☆ ☆ ☆ ☆
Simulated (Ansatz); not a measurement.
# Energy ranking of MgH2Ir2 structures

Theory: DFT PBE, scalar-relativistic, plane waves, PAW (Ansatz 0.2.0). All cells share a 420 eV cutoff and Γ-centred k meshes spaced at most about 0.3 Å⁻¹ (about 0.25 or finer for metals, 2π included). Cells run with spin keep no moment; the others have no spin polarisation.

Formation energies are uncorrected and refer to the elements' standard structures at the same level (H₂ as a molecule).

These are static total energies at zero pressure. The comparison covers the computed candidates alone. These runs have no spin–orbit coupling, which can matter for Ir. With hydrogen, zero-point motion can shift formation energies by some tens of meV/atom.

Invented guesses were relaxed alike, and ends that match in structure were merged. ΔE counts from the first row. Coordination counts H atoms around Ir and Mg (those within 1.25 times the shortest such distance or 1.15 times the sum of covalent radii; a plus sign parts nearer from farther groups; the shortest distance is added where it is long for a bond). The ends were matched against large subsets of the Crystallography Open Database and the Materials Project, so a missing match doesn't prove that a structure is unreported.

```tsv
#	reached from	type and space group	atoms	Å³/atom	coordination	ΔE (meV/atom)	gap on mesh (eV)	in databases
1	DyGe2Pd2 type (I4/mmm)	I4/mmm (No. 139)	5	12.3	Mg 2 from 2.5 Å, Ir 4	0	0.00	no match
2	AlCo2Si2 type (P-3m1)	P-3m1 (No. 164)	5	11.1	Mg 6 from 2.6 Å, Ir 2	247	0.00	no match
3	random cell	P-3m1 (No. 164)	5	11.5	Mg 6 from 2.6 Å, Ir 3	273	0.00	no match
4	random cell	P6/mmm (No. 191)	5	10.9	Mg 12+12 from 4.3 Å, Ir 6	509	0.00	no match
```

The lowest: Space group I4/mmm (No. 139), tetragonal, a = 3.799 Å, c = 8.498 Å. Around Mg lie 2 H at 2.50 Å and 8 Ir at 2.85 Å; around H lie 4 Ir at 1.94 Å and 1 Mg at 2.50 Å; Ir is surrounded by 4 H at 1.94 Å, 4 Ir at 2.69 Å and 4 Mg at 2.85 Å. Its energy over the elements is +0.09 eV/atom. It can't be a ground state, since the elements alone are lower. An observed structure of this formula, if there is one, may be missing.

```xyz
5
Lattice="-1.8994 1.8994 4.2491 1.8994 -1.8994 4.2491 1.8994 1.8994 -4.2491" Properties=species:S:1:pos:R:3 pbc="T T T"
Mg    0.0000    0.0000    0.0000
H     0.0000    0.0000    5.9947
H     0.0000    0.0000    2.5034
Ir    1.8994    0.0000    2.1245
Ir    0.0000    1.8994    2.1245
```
☆ ☆ ☆ ☆

# [Work task]
Write out exactly, please, the lines beginning at the start of the material and ending with the line that holds "These are static", both included.

# [Task result]
Simulated (Ansatz); not a measurement.
# Energy ranking of MgH2Ir2 structures

Theory: DFT PBE, scalar-relativistic, plane waves, PAW (Ansatz 0.2.0). All cells share a 420 eV cutoff and Γ-centred k meshes spaced at most about 0.3 Å⁻¹ (about 0.25 or finer for metals, 2π included). Cells run with spin keep no moment; the others have no spin polarisation.

Formation energies are uncorrected and refer to the elements' standard structures at the same level (H₂ as a molecule).

These are static total energies at zero pressure. The comparison covers the computed candidates alone. These runs have no spin–orbit coupling, which can matter for Ir. With hydrogen, zero-point motion can shift formation energies by some tens of meV/atom.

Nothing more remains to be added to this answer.